◆ **Data extract**:
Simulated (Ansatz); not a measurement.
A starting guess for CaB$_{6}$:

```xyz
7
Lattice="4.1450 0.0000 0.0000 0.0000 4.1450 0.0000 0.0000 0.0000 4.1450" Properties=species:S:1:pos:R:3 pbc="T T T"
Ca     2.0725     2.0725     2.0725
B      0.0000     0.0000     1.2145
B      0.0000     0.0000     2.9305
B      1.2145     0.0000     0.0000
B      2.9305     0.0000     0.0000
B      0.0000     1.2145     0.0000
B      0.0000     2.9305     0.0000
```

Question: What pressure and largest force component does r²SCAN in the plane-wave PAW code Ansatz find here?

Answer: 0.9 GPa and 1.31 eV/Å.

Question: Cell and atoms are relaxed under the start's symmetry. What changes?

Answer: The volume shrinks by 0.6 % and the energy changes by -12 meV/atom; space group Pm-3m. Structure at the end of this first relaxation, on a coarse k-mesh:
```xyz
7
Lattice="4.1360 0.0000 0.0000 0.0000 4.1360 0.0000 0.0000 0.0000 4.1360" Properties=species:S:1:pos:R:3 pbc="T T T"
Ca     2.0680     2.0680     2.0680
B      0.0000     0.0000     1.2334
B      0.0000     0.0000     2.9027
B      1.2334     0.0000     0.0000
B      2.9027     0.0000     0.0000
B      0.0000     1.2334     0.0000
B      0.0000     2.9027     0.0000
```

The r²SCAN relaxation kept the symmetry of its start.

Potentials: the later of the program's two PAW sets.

◆ **Work task**: From the listing above, the lines starting with the one that has "A starting guess" and running through the one that has "The r²SCAN relaxation" should be copied exactly, ends included.

◆ **Answer box**:
A starting guess for CaB$_{6}$:

```xyz
7
Lattice="4.1450 0.0000 0.0000 0.0000 4.1450 0.0000 0.0000 0.0000 4.1450" Properties=species:S:1:pos:R:3 pbc="T T T"
Ca     2.0725     2.0725     2.0725
B      0.0000     0.0000     1.2145
B      0.0000     0.0000     2.9305
B      1.2145     0.0000     0.0000
B      2.9305     0.0000     0.0000
B      0.0000     1.2145     0.0000
B      0.0000     2.9305     0.0000
```

Question: What pressure and largest force component does r²SCAN in the plane-wave PAW code Ansatz find here?

Answer: 0.9 GPa and 1.31 eV/Å.

Question: Cell and atoms are relaxed under the start's symmetry. What changes?

Answer: The volume shrinks by 0.6 % and the energy changes by -12 meV/atom; space group Pm-3m. Structure at the end of this first relaxation, on a coarse k-mesh:
```xyz
7
Lattice="4.1360 0.0000 0.0000 0.0000 4.1360 0.0000 0.0000 0.0000 4.1360" Properties=species:S:1:pos:R:3 pbc="T T T"
Ca     2.0680     2.0680     2.0680
B      0.0000     0.0000     1.2334
B      0.0000     0.0000     2.9027
B      1.2334     0.0000     0.0000
B      2.9027     0.0000     0.0000
B      0.0000     1.2334     0.0000
B      0.0000     2.9027     0.0000
```

The r²SCAN relaxation kept the symmetry of its start.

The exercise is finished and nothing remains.